WORK REQUEST: What you return must match the records exactly, with every line included.

>>

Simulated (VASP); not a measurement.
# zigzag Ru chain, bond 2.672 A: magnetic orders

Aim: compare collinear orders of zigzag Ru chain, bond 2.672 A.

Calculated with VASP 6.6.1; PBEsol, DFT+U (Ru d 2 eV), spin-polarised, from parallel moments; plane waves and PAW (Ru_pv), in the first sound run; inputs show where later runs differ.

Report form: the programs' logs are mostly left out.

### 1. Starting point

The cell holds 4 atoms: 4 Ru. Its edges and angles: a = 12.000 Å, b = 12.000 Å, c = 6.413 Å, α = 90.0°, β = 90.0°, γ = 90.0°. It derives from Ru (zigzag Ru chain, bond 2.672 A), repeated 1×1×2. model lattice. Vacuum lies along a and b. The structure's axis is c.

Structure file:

<<

WRITTEN ANSWER:
Simulated (VASP); not a measurement.
# zigzag Ru chain, bond 2.672 A: magnetic orders

Aim: compare collinear orders of zigzag Ru chain, bond 2.672 A.

Calculated with VASP 6.6.1; PBEsol, DFT+U (Ru d 2 eV), spin-polarised, from parallel moments; plane waves and PAW (Ru_pv), in the first sound run; inputs show where later runs differ.

Report form: the programs' logs are mostly left out.

### 1. Starting point

The cell holds 4 atoms: 4 Ru. Its edges and angles: a = 12.000 Å, b = 12.000 Å, c = 6.413 Å, α = 90.0°, β = 90.0°, γ = 90.0°. It derives from Ru (zigzag Ru chain, bond 2.672 A), repeated 1×1×2. model lattice. Vacuum lies along a and b. The structure's axis is c.

Structure file:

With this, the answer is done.